BRIEF
All of the data below is to be printed again exactly.

ENTRIES SUPPLIED
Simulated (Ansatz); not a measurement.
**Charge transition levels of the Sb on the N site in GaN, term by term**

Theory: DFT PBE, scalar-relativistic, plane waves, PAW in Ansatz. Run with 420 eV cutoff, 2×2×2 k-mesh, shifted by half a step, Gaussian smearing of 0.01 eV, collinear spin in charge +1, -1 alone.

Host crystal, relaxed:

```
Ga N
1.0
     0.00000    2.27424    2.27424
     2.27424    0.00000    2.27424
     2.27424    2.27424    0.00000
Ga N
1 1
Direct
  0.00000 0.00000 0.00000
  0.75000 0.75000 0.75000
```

ANSWER SECTION
Simulated (Ansatz); not a measurement.
**Charge transition levels of the Sb on the N site in GaN, term by term**

Theory: DFT PBE, scalar-relativistic, plane waves, PAW in Ansatz. Run with 420 eV cutoff, 2×2×2 k-mesh, shifted by half a step, Gaussian smearing of 0.01 eV, collinear spin in charge +1, -1 alone.

Host crystal, relaxed:

```
Ga N
1.0
     0.00000    2.27424    2.27424
     2.27424    0.00000    2.27424
     2.27424    2.27424    0.00000
Ga N
1 1
Direct
  0.00000 0.00000 0.00000
  0.75000 0.75000 0.75000
```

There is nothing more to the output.